- [Assignment] What you produce should match the records exactly, line for line.

+--
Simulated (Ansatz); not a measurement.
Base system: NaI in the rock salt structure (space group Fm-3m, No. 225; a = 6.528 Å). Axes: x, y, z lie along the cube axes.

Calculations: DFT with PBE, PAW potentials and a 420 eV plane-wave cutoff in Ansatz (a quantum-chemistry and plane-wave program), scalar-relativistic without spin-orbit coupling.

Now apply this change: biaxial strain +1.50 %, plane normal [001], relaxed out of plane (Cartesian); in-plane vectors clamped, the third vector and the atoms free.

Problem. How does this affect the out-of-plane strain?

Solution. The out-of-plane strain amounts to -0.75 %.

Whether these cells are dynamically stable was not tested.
+--

- [Answer box]
Simulated (Ansatz); not a measurement.
Base system: NaI in the rock salt structure (space group Fm-3m, No. 225; a = 6.528 Å). Axes: x, y, z lie along the cube axes.

Calculations: DFT with PBE, PAW potentials and a 420 eV plane-wave cutoff in Ansatz (a quantum-chemistry and plane-wave program), scalar-relativistic without spin-orbit coupling.

Now apply this change: biaxial strain +1.50 %, plane normal [001], relaxed out of plane (Cartesian); in-plane vectors clamped, the third vector and the atoms free.

Problem. How does this affect the out-of-plane strain?

Solution. The out-of-plane strain amounts to -0.75 %.

Whether these cells are dynamically stable was not tested.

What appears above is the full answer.